→ **Dataset excerpts**:
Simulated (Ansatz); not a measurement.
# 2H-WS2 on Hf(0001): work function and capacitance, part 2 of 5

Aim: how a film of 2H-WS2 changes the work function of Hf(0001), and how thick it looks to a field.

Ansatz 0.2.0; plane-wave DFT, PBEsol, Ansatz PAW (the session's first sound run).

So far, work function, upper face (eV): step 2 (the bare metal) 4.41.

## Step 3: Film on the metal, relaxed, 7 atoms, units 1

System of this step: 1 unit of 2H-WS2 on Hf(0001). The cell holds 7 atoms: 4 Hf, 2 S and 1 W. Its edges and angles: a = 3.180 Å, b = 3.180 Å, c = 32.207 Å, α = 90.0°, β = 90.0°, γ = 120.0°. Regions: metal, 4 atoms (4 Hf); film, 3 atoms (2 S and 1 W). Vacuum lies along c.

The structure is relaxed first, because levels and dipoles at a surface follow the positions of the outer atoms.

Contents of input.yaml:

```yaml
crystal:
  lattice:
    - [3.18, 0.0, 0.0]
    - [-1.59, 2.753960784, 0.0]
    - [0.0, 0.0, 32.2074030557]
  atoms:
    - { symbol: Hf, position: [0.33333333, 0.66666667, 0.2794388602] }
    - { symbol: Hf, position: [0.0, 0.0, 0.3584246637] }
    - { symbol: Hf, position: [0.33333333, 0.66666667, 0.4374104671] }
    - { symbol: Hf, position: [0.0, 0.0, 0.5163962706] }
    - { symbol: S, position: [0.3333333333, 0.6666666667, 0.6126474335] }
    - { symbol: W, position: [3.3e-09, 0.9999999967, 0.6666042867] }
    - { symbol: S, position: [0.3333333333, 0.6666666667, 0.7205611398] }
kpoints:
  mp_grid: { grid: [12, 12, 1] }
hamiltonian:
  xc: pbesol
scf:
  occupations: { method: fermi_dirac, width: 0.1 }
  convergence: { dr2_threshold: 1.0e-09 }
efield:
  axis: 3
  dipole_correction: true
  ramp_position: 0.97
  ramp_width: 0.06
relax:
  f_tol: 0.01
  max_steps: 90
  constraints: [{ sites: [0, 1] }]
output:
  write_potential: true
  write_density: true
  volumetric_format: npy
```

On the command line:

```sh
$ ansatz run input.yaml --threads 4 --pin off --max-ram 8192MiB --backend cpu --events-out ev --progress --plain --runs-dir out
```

→ **Requirement**:
With the line containing "System of this" as the last one, please set down exactly the lines of the records above from their very first line, and nothing more.

→ **Response**:
Simulated (Ansatz); not a measurement.
# 2H-WS2 on Hf(0001): work function and capacitance, part 2 of 5

Aim: how a film of 2H-WS2 changes the work function of Hf(0001), and how thick it looks to a field.

Ansatz 0.2.0; plane-wave DFT, PBEsol, Ansatz PAW (the session's first sound run).

So far, work function, upper face (eV): step 2 (the bare metal) 4.41.

## Step 3: Film on the metal, relaxed, 7 atoms, units 1

System of this step: 1 unit of 2H-WS2 on Hf(0001). The cell holds 7 atoms: 4 Hf, 2 S and 1 W. Its edges and angles: a = 3.180 Å, b = 3.180 Å, c = 32.207 Å, α = 90.0°, β = 90.0°, γ = 120.0°. Regions: metal, 4 atoms (4 Hf); film, 3 atoms (2 S and 1 W). Vacuum lies along c.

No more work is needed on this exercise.